WORK INSTRUCTION: Please transcribe the listing below with every word intact.

::::
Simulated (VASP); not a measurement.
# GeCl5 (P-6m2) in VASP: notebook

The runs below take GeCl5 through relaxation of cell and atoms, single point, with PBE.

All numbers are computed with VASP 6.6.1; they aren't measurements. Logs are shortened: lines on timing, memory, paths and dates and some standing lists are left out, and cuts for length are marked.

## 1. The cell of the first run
::::

YOUR SOLUTION:
Simulated (VASP); not a measurement.
# GeCl5 (P-6m2) in VASP: notebook

The runs below take GeCl5 through relaxation of cell and atoms, single point, with PBE.

All numbers are computed with VASP 6.6.1; they aren't measurements. Logs are shortened: lines on timing, memory, paths and dates and some standing lists are left out, and cuts for length are marked.

## 1. The cell of the first run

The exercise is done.